Print the first line of the records below and every line after it, up to and including the line with "## 2. Spectrum". Print nothing else.

## Exercise data

--- START ---

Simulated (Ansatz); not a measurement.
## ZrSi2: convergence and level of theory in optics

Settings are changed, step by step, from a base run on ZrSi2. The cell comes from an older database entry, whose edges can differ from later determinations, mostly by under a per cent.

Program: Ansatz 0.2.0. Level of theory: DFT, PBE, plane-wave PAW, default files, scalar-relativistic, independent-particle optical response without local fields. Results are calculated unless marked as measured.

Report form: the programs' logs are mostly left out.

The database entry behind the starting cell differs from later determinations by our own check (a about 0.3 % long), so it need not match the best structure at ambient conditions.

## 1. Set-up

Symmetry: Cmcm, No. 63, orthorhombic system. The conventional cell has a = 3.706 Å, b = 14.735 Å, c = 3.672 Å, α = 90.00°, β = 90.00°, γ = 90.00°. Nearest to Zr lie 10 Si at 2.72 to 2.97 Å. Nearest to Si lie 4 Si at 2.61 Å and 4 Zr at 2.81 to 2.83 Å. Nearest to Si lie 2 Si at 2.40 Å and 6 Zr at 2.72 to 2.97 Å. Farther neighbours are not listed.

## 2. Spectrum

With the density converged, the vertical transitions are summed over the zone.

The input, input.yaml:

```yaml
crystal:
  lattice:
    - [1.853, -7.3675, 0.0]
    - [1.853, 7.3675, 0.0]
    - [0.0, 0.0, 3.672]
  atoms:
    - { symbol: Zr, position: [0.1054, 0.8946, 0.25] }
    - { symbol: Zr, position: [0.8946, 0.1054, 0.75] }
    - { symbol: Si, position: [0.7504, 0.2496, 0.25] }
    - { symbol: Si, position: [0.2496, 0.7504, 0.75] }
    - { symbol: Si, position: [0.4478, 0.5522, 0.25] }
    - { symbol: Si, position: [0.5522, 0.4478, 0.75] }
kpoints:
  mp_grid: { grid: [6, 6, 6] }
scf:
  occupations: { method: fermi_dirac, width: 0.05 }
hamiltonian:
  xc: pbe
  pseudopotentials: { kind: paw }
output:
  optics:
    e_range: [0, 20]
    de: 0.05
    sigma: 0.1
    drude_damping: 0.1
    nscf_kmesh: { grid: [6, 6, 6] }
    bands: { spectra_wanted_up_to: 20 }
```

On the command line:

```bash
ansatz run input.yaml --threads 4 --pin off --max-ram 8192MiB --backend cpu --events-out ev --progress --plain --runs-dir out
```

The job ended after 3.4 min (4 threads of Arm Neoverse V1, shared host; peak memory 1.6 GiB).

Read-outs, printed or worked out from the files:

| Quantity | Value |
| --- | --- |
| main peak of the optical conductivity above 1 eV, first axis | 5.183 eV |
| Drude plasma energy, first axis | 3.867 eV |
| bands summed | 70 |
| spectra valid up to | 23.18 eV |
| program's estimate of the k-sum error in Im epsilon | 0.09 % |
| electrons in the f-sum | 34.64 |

--- END ---

## Response
Simulated (Ansatz); not a measurement.
## ZrSi2: convergence and level of theory in optics

Settings are changed, step by step, from a base run on ZrSi2. The cell comes from an older database entry, whose edges can differ from later determinations, mostly by under a per cent.

Program: Ansatz 0.2.0. Level of theory: DFT, PBE, plane-wave PAW, default files, scalar-relativistic, independent-particle optical response without local fields. Results are calculated unless marked as measured.

Report form: the programs' logs are mostly left out.

The database entry behind the starting cell differs from later determinations by our own check (a about 0.3 % long), so it need not match the best structure at ambient conditions.

## 1. Set-up

Symmetry: Cmcm, No. 63, orthorhombic system. The conventional cell has a = 3.706 Å, b = 14.735 Å, c = 3.672 Å, α = 90.00°, β = 90.00°, γ = 90.00°. Nearest to Zr lie 10 Si at 2.72 to 2.97 Å. Nearest to Si lie 4 Si at 2.61 Å and 4 Zr at 2.81 to 2.83 Å. Nearest to Si lie 2 Si at 2.40 Å and 6 Zr at 2.72 to 2.97 Å. Farther neighbours are not listed.

## 2. Spectrum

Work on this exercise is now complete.